---------- Material shown ----------
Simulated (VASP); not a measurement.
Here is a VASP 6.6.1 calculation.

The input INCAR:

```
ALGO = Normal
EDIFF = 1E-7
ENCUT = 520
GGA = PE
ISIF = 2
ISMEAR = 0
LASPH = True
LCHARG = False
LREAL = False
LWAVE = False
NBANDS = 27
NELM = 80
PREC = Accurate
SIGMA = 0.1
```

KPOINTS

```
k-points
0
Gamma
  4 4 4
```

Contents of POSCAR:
----------

The data should be printed again exactly, line for line.

* [Response box]
Simulated (VASP); not a measurement.
Here is a VASP 6.6.1 calculation.

The input INCAR:

```
ALGO = Normal
EDIFF = 1E-7
ENCUT = 520
GGA = PE
ISIF = 2
ISMEAR = 0
LASPH = True
LCHARG = False
LREAL = False
LWAVE = False
NBANDS = 27
NELM = 80
PREC = Accurate
SIGMA = 0.1
```

KPOINTS

```
k-points
0
Gamma
  4 4 4
```

Contents of POSCAR:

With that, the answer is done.